BEGIN RECORDED INFORMATION
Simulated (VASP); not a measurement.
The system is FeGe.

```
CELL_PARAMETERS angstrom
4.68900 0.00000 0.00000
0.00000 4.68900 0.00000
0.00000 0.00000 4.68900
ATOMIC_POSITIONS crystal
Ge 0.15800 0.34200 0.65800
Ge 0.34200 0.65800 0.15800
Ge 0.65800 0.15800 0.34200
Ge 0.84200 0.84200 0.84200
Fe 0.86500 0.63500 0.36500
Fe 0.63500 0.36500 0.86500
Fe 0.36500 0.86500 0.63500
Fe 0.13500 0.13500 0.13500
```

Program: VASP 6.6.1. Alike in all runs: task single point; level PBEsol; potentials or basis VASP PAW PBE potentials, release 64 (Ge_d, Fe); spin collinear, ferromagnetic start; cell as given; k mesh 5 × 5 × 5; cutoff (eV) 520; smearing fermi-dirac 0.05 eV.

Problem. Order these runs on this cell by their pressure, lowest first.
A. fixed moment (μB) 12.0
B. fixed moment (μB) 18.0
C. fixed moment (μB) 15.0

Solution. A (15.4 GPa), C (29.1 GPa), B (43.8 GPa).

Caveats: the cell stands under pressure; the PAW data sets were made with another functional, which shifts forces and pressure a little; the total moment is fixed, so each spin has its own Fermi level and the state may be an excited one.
END RECORDED INFORMATION

### ASSIGNMENT
Reproduce the entries above exactly, starting at their first line and finishing with the line that contains "Solution. A (15.4".

### EXERCISE SOLUTION
Simulated (VASP); not a measurement.
The system is FeGe.

```
CELL_PARAMETERS angstrom
4.68900 0.00000 0.00000
0.00000 4.68900 0.00000
0.00000 0.00000 4.68900
ATOMIC_POSITIONS crystal
Ge 0.15800 0.34200 0.65800
Ge 0.34200 0.65800 0.15800
Ge 0.65800 0.15800 0.34200
Ge 0.84200 0.84200 0.84200
Fe 0.86500 0.63500 0.36500
Fe 0.63500 0.36500 0.86500
Fe 0.36500 0.86500 0.63500
Fe 0.13500 0.13500 0.13500
```

Program: VASP 6.6.1. Alike in all runs: task single point; level PBEsol; potentials or basis VASP PAW PBE potentials, release 64 (Ge_d, Fe); spin collinear, ferromagnetic start; cell as given; k mesh 5 × 5 × 5; cutoff (eV) 520; smearing fermi-dirac 0.05 eV.

Problem. Order these runs on this cell by their pressure, lowest first.
A. fixed moment (μB) 12.0
B. fixed moment (μB) 18.0
C. fixed moment (μB) 15.0

Solution. A (15.4 GPa), C (29.1 GPa), B (43.8 GPa).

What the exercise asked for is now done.